WORK ORDER ▸
Take the lines from the beginning of the data below through the line holding "width 0.05 eV |" and return exactly those.

[GIVEN RECORDS Boundary: Start]

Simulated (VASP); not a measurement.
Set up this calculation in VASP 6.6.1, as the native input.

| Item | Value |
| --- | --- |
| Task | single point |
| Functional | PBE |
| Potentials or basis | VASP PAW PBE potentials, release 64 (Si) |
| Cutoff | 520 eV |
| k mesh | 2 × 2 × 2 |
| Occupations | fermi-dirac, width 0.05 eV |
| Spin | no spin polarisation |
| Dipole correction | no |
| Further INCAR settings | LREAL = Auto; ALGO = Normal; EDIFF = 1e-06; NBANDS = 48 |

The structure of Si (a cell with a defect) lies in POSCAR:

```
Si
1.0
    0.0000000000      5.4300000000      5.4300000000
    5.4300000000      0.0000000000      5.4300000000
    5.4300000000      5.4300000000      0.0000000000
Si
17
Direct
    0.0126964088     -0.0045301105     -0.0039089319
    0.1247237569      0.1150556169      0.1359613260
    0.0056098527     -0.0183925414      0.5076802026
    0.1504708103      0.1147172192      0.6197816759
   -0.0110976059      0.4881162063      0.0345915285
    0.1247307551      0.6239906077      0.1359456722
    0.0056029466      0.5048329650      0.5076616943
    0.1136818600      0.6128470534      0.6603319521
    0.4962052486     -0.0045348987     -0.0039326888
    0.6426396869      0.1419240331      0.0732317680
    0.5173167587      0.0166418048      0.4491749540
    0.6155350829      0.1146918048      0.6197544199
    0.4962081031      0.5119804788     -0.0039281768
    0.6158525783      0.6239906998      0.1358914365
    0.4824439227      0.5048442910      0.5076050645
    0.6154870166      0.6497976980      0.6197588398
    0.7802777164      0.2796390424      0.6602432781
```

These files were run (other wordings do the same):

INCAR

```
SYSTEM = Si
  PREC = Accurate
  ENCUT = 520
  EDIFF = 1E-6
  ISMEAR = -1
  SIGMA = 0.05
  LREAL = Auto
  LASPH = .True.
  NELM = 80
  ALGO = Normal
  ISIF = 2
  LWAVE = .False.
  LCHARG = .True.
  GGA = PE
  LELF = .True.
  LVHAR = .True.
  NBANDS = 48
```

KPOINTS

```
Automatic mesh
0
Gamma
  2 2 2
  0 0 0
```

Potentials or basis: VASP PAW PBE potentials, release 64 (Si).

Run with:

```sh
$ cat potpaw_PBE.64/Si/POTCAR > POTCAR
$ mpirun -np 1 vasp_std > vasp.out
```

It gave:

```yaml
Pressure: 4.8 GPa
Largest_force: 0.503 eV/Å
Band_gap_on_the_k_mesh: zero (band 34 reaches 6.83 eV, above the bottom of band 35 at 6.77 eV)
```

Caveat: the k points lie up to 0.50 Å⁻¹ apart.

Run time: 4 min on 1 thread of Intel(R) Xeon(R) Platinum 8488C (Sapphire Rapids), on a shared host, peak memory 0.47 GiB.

[GIVEN RECORDS Boundary: End]

EXPECTED ANSWER ▸
Simulated (VASP); not a measurement.
Set up this calculation in VASP 6.6.1, as the native input.

| Item | Value |
| --- | --- |
| Task | single point |
| Functional | PBE |
| Potentials or basis | VASP PAW PBE potentials, release 64 (Si) |
| Cutoff | 520 eV |
| k mesh | 2 × 2 × 2 |
| Occupations | fermi-dirac, width 0.05 eV |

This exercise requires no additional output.